[Action item]
Each line below must be printed again exactly.

[Dataset extract]
______
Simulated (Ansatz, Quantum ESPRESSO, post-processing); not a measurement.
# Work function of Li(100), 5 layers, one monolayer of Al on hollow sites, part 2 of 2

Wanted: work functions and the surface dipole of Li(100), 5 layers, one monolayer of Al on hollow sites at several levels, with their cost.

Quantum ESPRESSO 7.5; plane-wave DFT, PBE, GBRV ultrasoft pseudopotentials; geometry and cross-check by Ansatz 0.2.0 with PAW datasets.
______

[Exercise output]
Simulated (Ansatz, Quantum ESPRESSO, post-processing); not a measurement.
# Work function of Li(100), 5 layers, one monolayer of Al on hollow sites, part 2 of 2

Wanted: work functions and the surface dipole of Li(100), 5 layers, one monolayer of Al on hollow sites at several levels, with their cost.

Quantum ESPRESSO 7.5; plane-wave DFT, PBE, GBRV ultrasoft pseudopotentials; geometry and cross-check by Ansatz 0.2.0 with PAW datasets.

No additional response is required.